[RAW DATA — start]
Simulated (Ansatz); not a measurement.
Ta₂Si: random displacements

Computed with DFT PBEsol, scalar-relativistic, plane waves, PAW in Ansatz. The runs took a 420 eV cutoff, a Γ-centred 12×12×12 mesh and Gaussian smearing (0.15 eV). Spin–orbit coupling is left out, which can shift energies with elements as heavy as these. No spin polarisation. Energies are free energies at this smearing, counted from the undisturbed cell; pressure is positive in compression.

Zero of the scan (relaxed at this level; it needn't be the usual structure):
[RAW DATA — finish]

**ASSIGNED TASK:**
Using the data above, print every record exactly as shown.

**TASK SOLUTION:**
Simulated (Ansatz); not a measurement.
Ta₂Si: random displacements

Computed with DFT PBEsol, scalar-relativistic, plane waves, PAW in Ansatz. The runs took a 420 eV cutoff, a Γ-centred 12×12×12 mesh and Gaussian smearing (0.15 eV). Spin–orbit coupling is left out, which can shift energies with elements as heavy as these. No spin polarisation. Energies are free energies at this smearing, counted from the undisturbed cell; pressure is positive in compression.

Zero of the scan (relaxed at this level; it needn't be the usual structure):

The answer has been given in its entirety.